─── Material provided

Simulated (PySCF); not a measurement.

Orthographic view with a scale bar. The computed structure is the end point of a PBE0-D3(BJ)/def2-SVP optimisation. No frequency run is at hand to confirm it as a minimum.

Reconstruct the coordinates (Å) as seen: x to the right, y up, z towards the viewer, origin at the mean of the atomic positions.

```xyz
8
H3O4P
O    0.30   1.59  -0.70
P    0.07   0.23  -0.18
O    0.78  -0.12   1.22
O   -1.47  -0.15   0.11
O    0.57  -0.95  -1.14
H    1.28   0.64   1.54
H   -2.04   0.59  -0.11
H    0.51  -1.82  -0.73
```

──────

Required action – Lines from the start of the records through the one containing "Orthographic view with" are what should be retyped, exactly and in full, both ends included.

Written reply –
Simulated (PySCF); not a measurement.

Orthographic view with a scale bar. The computed structure is the end point of a PBE0-D3(BJ)/def2-SVP optimisation. No frequency run is at hand to confirm it as a minimum.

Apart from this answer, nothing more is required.